▶ Exercise
Copying exactly, give the lines in the material below from the one with "Total energy and" to the one with "Question: Is the run sound, and if not, why?", ends included, and nothing besides.

▬▬▬
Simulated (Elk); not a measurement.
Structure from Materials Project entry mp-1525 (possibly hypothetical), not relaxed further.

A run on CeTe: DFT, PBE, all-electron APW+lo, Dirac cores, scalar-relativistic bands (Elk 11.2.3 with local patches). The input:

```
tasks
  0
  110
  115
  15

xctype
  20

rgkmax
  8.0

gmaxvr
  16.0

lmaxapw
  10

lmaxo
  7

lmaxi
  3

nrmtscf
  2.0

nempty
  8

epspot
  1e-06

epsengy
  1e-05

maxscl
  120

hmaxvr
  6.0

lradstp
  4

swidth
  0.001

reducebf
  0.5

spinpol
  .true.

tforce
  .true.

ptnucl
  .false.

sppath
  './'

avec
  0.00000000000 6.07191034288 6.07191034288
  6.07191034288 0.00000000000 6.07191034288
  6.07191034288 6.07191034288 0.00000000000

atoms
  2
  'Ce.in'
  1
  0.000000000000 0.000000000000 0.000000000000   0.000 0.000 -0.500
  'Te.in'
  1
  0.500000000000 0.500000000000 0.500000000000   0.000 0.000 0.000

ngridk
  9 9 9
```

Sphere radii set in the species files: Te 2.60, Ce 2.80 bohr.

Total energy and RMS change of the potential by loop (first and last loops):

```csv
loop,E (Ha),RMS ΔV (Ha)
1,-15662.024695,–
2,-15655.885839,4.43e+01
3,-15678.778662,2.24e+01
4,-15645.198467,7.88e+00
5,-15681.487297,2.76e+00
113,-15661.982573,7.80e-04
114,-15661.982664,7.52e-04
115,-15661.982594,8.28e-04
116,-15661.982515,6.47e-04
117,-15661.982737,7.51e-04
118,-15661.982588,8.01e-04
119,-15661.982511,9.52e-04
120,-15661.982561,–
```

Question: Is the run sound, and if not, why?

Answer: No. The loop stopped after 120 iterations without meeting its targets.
▬▬▬

▶ Written solution
Total energy and RMS change of the potential by loop (first and last loops):

```csv
loop,E (Ha),RMS ΔV (Ha)
1,-15662.024695,–
2,-15655.885839,4.43e+01
3,-15678.778662,2.24e+01
4,-15645.198467,7.88e+00
5,-15681.487297,2.76e+00
113,-15661.982573,7.80e-04
114,-15661.982664,7.52e-04
115,-15661.982594,8.28e-04
116,-15661.982515,6.47e-04
117,-15661.982737,7.51e-04
118,-15661.982588,8.01e-04
119,-15661.982511,9.52e-04
120,-15661.982561,–
```

Question: Is the run sound, and if not, why?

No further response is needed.